→ Work request: All the data below should be printed again without a single difference.

→ Extracted data:
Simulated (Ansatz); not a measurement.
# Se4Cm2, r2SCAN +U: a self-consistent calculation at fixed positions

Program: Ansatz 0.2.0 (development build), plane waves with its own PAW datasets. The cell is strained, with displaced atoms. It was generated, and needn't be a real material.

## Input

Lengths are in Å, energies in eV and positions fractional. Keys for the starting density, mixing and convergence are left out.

→ Result:
Simulated (Ansatz); not a measurement.
# Se4Cm2, r2SCAN +U: a self-consistent calculation at fixed positions

Program: Ansatz 0.2.0 (development build), plane waves with its own PAW datasets. The cell is strained, with displaced atoms. It was generated, and needn't be a real material.

## Input

Lengths are in Å, energies in eV and positions fractional. Keys for the starting density, mixing and convergence are left out.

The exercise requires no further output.